- **Dataset**:
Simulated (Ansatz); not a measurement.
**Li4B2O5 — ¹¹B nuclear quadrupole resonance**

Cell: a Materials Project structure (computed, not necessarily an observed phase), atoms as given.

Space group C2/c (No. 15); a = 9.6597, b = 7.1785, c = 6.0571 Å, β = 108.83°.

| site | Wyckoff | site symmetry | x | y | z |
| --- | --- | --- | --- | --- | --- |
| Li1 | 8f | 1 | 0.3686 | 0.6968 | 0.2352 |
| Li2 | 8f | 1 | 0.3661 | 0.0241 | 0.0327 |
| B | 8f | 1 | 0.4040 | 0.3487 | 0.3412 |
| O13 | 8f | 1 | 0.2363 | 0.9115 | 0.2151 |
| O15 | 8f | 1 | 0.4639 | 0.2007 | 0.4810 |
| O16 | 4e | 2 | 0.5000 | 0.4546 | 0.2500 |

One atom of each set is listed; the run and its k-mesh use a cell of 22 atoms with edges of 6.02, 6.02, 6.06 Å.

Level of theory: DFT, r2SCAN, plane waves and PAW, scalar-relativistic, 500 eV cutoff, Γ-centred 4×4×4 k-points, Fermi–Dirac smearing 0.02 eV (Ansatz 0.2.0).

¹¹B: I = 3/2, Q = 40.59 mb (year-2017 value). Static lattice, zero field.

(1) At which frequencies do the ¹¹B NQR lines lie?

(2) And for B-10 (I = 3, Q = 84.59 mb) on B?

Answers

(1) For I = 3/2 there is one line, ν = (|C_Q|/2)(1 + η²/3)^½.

- **Work task**:
Above is a listing; print exactly its lines from the one with "symmetry | x | y | z |" through the one with "0.2007 | 0.4810 |", and no other lines.

- **Response area**:
| site | Wyckoff | site symmetry | x | y | z |
| --- | --- | --- | --- | --- | --- |
| Li1 | 8f | 1 | 0.3686 | 0.6968 | 0.2352 |
| Li2 | 8f | 1 | 0.3661 | 0.0241 | 0.0327 |
| B | 8f | 1 | 0.4040 | 0.3487 | 0.3412 |
| O13 | 8f | 1 | 0.2363 | 0.9115 | 0.2151 |
| O15 | 8f | 1 | 0.4639 | 0.2007 | 0.4810 |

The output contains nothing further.